Activity -
Take the material below and reproduce, word for word, only the lines from the line with "Ansatz runs 0.2.0" through the line with "of this entry)".

•••••

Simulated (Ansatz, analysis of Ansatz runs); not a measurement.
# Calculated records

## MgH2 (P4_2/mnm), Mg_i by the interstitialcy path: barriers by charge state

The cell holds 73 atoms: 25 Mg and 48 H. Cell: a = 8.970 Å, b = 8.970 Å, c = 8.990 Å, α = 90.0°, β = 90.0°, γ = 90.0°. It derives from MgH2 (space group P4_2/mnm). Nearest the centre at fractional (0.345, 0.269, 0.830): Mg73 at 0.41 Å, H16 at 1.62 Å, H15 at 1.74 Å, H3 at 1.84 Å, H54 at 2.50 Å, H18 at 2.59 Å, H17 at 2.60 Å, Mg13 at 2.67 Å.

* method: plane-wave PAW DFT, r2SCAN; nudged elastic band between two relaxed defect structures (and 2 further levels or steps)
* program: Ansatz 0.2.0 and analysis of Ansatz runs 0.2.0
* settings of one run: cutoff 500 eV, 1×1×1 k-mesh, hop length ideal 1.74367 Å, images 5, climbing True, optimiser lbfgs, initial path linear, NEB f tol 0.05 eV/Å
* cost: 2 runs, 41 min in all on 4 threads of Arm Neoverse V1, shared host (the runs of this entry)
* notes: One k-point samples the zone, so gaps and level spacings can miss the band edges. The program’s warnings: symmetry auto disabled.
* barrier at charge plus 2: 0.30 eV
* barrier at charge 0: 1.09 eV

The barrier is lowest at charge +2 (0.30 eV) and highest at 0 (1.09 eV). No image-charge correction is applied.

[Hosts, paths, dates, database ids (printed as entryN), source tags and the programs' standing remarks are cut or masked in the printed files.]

•••••

Result -
* program: Ansatz 0.2.0 and analysis of Ansatz runs 0.2.0
* settings of one run: cutoff 500 eV, 1×1×1 k-mesh, hop length ideal 1.74367 Å, images 5, climbing True, optimiser lbfgs, initial path linear, NEB f tol 0.05 eV/Å
* cost: 2 runs, 41 min in all on 4 threads of Arm Neoverse V1, shared host (the runs of this entry)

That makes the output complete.